◇ ◇ ◇ ◇
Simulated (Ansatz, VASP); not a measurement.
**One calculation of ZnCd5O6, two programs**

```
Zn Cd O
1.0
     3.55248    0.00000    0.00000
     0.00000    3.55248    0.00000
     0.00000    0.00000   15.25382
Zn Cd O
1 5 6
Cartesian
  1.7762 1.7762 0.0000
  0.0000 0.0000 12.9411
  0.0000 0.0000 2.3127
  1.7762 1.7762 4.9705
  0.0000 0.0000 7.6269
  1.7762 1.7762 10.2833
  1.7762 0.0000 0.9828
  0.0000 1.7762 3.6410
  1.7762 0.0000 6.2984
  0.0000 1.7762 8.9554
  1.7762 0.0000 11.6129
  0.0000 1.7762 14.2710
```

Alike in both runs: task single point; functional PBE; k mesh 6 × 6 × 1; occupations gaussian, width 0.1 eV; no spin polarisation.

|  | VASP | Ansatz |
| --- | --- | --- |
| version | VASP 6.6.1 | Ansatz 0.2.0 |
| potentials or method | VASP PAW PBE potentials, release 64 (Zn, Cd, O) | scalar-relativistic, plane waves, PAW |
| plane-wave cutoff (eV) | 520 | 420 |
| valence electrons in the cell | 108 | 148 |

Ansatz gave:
◇ ◇ ◇ ◇

◆ **REQUIRED ACTION**: Exactly as they stand above, repeat all the records.

◆ **ANSWER BOX**:
Simulated (Ansatz, VASP); not a measurement.
**One calculation of ZnCd5O6, two programs**

```
Zn Cd O
1.0
     3.55248    0.00000    0.00000
     0.00000    3.55248    0.00000
     0.00000    0.00000   15.25382
Zn Cd O
1 5 6
Cartesian
  1.7762 1.7762 0.0000
  0.0000 0.0000 12.9411
  0.0000 0.0000 2.3127
  1.7762 1.7762 4.9705
  0.0000 0.0000 7.6269
  1.7762 1.7762 10.2833
  1.7762 0.0000 0.9828
  0.0000 1.7762 3.6410
  1.7762 0.0000 6.2984
  0.0000 1.7762 8.9554
  1.7762 0.0000 11.6129
  0.0000 1.7762 14.2710
```

Alike in both runs: task single point; functional PBE; k mesh 6 × 6 × 1; occupations gaussian, width 0.1 eV; no spin polarisation.

|  | VASP | Ansatz |
| --- | --- | --- |
| version | VASP 6.6.1 | Ansatz 0.2.0 |
| potentials or method | VASP PAW PBE potentials, release 64 (Zn, Cd, O) | scalar-relativistic, plane waves, PAW |
| plane-wave cutoff (eV) | 520 | 420 |
| valence electrons in the cell | 108 | 148 |

Ansatz gave:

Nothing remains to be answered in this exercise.